• [Work request] Below is the data. Give it again, complete and exact.

• [Provided information]
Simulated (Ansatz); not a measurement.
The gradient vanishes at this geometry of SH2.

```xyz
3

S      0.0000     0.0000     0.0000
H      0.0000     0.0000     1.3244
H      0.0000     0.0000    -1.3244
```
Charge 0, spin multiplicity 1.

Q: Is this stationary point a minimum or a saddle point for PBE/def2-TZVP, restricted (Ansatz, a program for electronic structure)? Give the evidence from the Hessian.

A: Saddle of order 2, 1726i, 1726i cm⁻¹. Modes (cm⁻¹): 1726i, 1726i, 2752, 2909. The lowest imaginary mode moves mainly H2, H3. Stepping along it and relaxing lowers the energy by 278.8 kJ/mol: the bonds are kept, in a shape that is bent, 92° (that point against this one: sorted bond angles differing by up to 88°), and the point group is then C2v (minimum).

• [Worked solution]
Simulated (Ansatz); not a measurement.
The gradient vanishes at this geometry of SH2.

```xyz
3

S      0.0000     0.0000     0.0000
H      0.0000     0.0000     1.3244
H      0.0000     0.0000    -1.3244
```
Charge 0, spin multiplicity 1.

Q: Is this stationary point a minimum or a saddle point for PBE/def2-TZVP, restricted (Ansatz, a program for electronic structure)? Give the evidence from the Hessian.

A: Saddle of order 2, 1726i, 1726i cm⁻¹. Modes (cm⁻¹): 1726i, 1726i, 2752, 2909. The lowest imaginary mode moves mainly H2, H3. Stepping along it and relaxing lowers the energy by 278.8 kJ/mol: the bonds are kept, in a shape that is bent, 92° (that point against this one: sorted bond angles differing by up to 88°), and the point group is then C2v (minimum).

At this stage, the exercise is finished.